------------------------------------------------------------------------

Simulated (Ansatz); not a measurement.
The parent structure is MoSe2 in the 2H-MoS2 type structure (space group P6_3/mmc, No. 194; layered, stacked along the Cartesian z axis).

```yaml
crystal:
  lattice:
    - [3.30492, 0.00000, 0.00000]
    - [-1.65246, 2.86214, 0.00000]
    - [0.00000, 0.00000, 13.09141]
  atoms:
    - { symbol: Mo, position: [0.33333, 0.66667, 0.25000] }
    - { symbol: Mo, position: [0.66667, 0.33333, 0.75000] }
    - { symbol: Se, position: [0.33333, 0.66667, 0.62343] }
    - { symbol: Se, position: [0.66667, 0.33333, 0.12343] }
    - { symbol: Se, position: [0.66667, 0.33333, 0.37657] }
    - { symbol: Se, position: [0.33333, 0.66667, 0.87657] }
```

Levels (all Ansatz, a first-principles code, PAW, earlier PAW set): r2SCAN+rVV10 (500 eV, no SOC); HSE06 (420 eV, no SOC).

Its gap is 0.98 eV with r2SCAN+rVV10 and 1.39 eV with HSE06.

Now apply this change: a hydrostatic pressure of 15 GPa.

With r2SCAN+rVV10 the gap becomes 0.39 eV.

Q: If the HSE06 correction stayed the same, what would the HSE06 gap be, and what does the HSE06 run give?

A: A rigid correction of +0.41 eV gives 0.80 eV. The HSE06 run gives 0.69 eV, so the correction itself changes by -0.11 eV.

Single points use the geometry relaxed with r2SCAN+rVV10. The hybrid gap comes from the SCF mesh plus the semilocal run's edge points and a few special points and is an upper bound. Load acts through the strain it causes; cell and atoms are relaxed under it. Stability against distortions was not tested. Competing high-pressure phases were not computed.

------------------------------------------------------------------------

Reproduce the entries exactly, but only from their first line to the line holding "A: A rigid correction", with that last line kept.

* **SOLUTION**
Simulated (Ansatz); not a measurement.
The parent structure is MoSe2 in the 2H-MoS2 type structure (space group P6_3/mmc, No. 194; layered, stacked along the Cartesian z axis).

```yaml
crystal:
  lattice:
    - [3.30492, 0.00000, 0.00000]
    - [-1.65246, 2.86214, 0.00000]
    - [0.00000, 0.00000, 13.09141]
  atoms:
    - { symbol: Mo, position: [0.33333, 0.66667, 0.25000] }
    - { symbol: Mo, position: [0.66667, 0.33333, 0.75000] }
    - { symbol: Se, position: [0.33333, 0.66667, 0.62343] }
    - { symbol: Se, position: [0.66667, 0.33333, 0.12343] }
    - { symbol: Se, position: [0.66667, 0.33333, 0.37657] }
    - { symbol: Se, position: [0.33333, 0.66667, 0.87657] }
```

Levels (all Ansatz, a first-principles code, PAW, earlier PAW set): r2SCAN+rVV10 (500 eV, no SOC); HSE06 (420 eV, no SOC).

Its gap is 0.98 eV with r2SCAN+rVV10 and 1.39 eV with HSE06.

Now apply this change: a hydrostatic pressure of 15 GPa.

With r2SCAN+rVV10 the gap becomes 0.39 eV.

Q: If the HSE06 correction stayed the same, what would the HSE06 gap be, and what does the HSE06 run give?

A: A rigid correction of +0.41 eV gives 0.80 eV. The HSE06 run gives 0.69 eV, so the correction itself changes by -0.11 eV.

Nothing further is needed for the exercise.